╭─ DATA EXCERPTS
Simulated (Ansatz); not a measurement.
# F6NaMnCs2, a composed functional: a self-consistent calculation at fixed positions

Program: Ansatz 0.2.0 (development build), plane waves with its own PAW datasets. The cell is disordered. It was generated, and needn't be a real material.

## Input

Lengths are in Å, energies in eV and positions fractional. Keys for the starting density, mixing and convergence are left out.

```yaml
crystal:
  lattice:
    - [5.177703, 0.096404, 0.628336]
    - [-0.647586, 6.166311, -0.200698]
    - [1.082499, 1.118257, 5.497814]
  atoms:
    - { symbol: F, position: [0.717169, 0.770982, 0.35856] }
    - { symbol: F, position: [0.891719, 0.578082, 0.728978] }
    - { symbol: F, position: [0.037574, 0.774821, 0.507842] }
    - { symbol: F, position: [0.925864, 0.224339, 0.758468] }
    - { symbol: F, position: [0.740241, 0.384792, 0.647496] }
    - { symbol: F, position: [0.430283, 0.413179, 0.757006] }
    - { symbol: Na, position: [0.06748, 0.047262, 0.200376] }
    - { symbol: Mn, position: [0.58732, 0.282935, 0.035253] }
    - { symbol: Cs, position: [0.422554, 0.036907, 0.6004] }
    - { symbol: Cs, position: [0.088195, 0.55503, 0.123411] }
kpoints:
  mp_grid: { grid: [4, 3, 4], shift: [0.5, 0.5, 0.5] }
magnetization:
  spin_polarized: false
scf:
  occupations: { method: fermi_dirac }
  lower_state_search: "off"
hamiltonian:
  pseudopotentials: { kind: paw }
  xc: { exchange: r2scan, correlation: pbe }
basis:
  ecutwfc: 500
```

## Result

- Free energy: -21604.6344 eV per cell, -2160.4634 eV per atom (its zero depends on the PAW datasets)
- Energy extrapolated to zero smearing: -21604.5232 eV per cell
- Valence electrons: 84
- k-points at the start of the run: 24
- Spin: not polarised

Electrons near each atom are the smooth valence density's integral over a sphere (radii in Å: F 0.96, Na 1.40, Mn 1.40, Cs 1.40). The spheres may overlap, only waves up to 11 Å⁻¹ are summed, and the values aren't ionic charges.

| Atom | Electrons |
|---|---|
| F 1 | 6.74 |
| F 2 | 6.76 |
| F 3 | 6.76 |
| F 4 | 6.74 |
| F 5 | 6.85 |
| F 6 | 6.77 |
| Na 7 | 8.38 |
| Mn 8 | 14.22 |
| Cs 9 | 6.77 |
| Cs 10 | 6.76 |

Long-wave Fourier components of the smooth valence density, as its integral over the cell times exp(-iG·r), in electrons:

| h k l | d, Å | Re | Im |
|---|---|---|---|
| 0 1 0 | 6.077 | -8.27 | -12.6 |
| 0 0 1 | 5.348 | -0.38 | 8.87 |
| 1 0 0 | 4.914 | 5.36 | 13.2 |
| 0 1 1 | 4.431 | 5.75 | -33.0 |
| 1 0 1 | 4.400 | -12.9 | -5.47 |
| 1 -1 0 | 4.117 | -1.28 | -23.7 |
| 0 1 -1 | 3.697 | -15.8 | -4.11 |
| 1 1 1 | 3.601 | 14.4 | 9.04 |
╰─

* _REQUIREMENT_: Print, exactly as written, the first line of the records above and each line after it until the line with "- Spin: not polarised", which is printed too.

* _RESPONSE AREA_:
Simulated (Ansatz); not a measurement.
# F6NaMnCs2, a composed functional: a self-consistent calculation at fixed positions

Program: Ansatz 0.2.0 (development build), plane waves with its own PAW datasets. The cell is disordered. It was generated, and needn't be a real material.

## Input

Lengths are in Å, energies in eV and positions fractional. Keys for the starting density, mixing and convergence are left out.

```yaml
crystal:
  lattice:
    - [5.177703, 0.096404, 0.628336]
    - [-0.647586, 6.166311, -0.200698]
    - [1.082499, 1.118257, 5.497814]
  atoms:
    - { symbol: F, position: [0.717169, 0.770982, 0.35856] }
    - { symbol: F, position: [0.891719, 0.578082, 0.728978] }
    - { symbol: F, position: [0.037574, 0.774821, 0.507842] }
    - { symbol: F, position: [0.925864, 0.224339, 0.758468] }
    - { symbol: F, position: [0.740241, 0.384792, 0.647496] }
    - { symbol: F, position: [0.430283, 0.413179, 0.757006] }
    - { symbol: Na, position: [0.06748, 0.047262, 0.200376] }
    - { symbol: Mn, position: [0.58732, 0.282935, 0.035253] }
    - { symbol: Cs, position: [0.422554, 0.036907, 0.6004] }
    - { symbol: Cs, position: [0.088195, 0.55503, 0.123411] }
kpoints:
  mp_grid: { grid: [4, 3, 4], shift: [0.5, 0.5, 0.5] }
magnetization:
  spin_polarized: false
scf:
  occupations: { method: fermi_dirac }
  lower_state_search: "off"
hamiltonian:
  pseudopotentials: { kind: paw }
  xc: { exchange: r2scan, correlation: pbe }
basis:
  ecutwfc: 500
```

## Result

- Free energy: -21604.6344 eV per cell, -2160.4634 eV per atom (its zero depends on the PAW datasets)
- Energy extrapolated to zero smearing: -21604.5232 eV per cell
- Valence electrons: 84
- k-points at the start of the run: 24
- Spin: not polarised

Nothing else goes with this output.